_Listed records_
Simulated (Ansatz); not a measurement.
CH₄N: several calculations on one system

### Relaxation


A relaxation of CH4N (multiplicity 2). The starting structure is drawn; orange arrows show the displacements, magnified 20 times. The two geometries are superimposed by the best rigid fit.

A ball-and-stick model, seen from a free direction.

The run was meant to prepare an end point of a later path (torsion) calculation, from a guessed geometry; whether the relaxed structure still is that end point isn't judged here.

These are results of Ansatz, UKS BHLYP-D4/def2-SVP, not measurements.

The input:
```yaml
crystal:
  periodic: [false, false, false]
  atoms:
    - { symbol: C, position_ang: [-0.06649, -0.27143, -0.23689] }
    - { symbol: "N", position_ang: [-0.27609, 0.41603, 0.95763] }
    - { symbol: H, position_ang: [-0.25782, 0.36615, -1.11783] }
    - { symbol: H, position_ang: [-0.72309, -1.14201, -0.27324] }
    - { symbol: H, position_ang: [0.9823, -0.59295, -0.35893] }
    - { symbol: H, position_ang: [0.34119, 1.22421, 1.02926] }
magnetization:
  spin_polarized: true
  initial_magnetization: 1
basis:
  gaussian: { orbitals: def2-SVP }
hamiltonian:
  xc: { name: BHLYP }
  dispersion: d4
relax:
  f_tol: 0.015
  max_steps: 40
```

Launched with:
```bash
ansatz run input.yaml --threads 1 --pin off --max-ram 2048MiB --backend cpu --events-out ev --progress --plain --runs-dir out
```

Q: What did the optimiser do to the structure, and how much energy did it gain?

_Required action_
Return the entries above unchanged, starting at the first line and stopping after the line with "A ball-and-stick model, seen".

_Exercise output_
Simulated (Ansatz); not a measurement.
CH₄N: several calculations on one system

### Relaxation


A relaxation of CH4N (multiplicity 2). The starting structure is drawn; orange arrows show the displacements, magnified 20 times. The two geometries are superimposed by the best rigid fit.

A ball-and-stick model, seen from a free direction.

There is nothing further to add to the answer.